-- Raw data follows --

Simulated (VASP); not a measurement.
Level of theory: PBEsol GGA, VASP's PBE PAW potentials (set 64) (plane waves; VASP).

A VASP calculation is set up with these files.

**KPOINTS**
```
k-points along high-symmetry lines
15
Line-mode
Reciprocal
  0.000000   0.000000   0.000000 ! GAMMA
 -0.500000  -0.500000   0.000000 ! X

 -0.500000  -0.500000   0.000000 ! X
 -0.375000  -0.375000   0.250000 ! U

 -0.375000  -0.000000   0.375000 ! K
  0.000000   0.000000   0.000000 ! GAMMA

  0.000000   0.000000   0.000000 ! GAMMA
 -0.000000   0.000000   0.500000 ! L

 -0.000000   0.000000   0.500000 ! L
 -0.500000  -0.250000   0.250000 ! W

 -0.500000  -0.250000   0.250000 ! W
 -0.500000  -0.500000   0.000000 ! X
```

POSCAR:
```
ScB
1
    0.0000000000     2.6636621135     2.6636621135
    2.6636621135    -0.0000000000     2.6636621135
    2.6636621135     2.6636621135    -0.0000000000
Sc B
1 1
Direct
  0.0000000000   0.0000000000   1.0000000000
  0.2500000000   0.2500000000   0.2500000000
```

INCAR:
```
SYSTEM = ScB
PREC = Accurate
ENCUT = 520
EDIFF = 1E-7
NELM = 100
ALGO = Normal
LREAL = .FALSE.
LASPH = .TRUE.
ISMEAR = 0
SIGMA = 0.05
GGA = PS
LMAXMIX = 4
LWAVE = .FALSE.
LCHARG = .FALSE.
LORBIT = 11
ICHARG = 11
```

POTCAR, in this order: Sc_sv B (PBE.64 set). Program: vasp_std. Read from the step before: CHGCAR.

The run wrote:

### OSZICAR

-- Raw data concluded --

> _Work instruction_: Return the lines of the listing above exactly as they appear, starting with the first and stopping after the line that holds "POTCAR, in this".

> _Task answer_:
Simulated (VASP); not a measurement.
Level of theory: PBEsol GGA, VASP's PBE PAW potentials (set 64) (plane waves; VASP).

A VASP calculation is set up with these files.

**KPOINTS**
```
k-points along high-symmetry lines
15
Line-mode
Reciprocal
  0.000000   0.000000   0.000000 ! GAMMA
 -0.500000  -0.500000   0.000000 ! X

 -0.500000  -0.500000   0.000000 ! X
 -0.375000  -0.375000   0.250000 ! U

 -0.375000  -0.000000   0.375000 ! K
  0.000000   0.000000   0.000000 ! GAMMA

  0.000000   0.000000   0.000000 ! GAMMA
 -0.000000   0.000000   0.500000 ! L

 -0.000000   0.000000   0.500000 ! L
 -0.500000  -0.250000   0.250000 ! W

 -0.500000  -0.250000   0.250000 ! W
 -0.500000  -0.500000   0.000000 ! X
```

POSCAR:
```
ScB
1
    0.0000000000     2.6636621135     2.6636621135
    2.6636621135    -0.0000000000     2.6636621135
    2.6636621135     2.6636621135    -0.0000000000
Sc B
1 1
Direct
  0.0000000000   0.0000000000   1.0000000000
  0.2500000000   0.2500000000   0.2500000000
```

INCAR:
```
SYSTEM = ScB
PREC = Accurate
ENCUT = 520
EDIFF = 1E-7
NELM = 100
ALGO = Normal
LREAL = .FALSE.
LASPH = .TRUE.
ISMEAR = 0
SIGMA = 0.05
GGA = PS
LMAXMIX = 4
LWAVE = .FALSE.
LCHARG = .FALSE.
LORBIT = 11
ICHARG = 11
```

POTCAR, in this order: Sc_sv B (PBE.64 set). Program: vasp_std. Read from the step before: CHGCAR.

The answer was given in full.